→ **Work order**: Give the following records again in full and without alteration.

□ □ □ □

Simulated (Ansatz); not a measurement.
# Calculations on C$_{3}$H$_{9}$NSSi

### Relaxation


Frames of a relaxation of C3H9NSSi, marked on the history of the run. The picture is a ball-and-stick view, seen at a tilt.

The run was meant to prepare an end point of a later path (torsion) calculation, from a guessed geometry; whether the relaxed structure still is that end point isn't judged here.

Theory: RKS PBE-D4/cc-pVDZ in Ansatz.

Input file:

□ □ □ □

→ **Exercise result**:
Simulated (Ansatz); not a measurement.
# Calculations on C$_{3}$H$_{9}$NSSi

### Relaxation


Frames of a relaxation of C3H9NSSi, marked on the history of the run. The picture is a ball-and-stick view, seen at a tilt.

The run was meant to prepare an end point of a later path (torsion) calculation, from a guessed geometry; whether the relaxed structure still is that end point isn't judged here.

Theory: RKS PBE-D4/cc-pVDZ in Ansatz.

Input file:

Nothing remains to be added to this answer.